[Material supplied — start]
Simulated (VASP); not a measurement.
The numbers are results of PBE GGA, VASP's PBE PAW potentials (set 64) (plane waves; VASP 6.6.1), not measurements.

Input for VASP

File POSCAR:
[Material supplied — finish]

• Task item:
Would you retype the lines above from the one with "The numbers are" down to the one with "Input for VASP", word for word, both ends included and no other lines?

• Task answer:
The numbers are results of PBE GGA, VASP's PBE PAW potentials (set 64) (plane waves; VASP 6.6.1), not measurements.

Input for VASP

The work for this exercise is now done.